*** EXTRACTED ENTRIES Section Begins ***

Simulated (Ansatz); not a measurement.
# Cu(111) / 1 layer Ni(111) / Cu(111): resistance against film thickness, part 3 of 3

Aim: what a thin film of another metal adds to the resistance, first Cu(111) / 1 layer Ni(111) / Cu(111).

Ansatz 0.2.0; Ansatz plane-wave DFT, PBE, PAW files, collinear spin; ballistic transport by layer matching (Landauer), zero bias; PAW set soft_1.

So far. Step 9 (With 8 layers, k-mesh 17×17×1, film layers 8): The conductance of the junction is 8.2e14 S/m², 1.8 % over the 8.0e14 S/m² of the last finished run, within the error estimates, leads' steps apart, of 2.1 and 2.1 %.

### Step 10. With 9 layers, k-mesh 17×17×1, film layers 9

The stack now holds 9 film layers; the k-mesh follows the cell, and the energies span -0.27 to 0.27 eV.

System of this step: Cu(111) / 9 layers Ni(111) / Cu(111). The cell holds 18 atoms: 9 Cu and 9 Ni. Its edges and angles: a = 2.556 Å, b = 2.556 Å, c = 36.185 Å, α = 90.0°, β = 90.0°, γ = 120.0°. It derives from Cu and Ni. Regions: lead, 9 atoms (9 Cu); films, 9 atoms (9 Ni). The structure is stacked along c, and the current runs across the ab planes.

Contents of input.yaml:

*** EXTRACTED ENTRIES Section Ends ***

◆ TASK ITEM
Give back the entries above exactly as they are, from their first line through the line that contains "### Step 10.", both included, with nothing else.

◆ RESPONSE
Simulated (Ansatz); not a measurement.
# Cu(111) / 1 layer Ni(111) / Cu(111): resistance against film thickness, part 3 of 3

Aim: what a thin film of another metal adds to the resistance, first Cu(111) / 1 layer Ni(111) / Cu(111).

Ansatz 0.2.0; Ansatz plane-wave DFT, PBE, PAW files, collinear spin; ballistic transport by layer matching (Landauer), zero bias; PAW set soft_1.

So far. Step 9 (With 8 layers, k-mesh 17×17×1, film layers 8): The conductance of the junction is 8.2e14 S/m², 1.8 % over the 8.0e14 S/m² of the last finished run, within the error estimates, leads' steps apart, of 2.1 and 2.1 %.

### Step 10. With 9 layers, k-mesh 17×17×1, film layers 9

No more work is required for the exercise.